(WORK TASK): Return each record shown below exactly, with none omitted.

[LISTED ENTRIES — start]

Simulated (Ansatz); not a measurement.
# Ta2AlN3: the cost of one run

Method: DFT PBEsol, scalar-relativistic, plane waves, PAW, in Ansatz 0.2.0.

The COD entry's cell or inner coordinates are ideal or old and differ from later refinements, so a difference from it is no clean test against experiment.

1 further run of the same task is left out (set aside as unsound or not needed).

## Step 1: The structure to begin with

[LISTED ENTRIES — finish]

(PROBLEM SOLUTION):
Simulated (Ansatz); not a measurement.
# Ta2AlN3: the cost of one run

Method: DFT PBEsol, scalar-relativistic, plane waves, PAW, in Ansatz 0.2.0.

The COD entry's cell or inner coordinates are ideal or old and differ from later refinements, so a difference from it is no clean test against experiment.

1 further run of the same task is left out (set aside as unsound or not needed).

## Step 1: The structure to begin with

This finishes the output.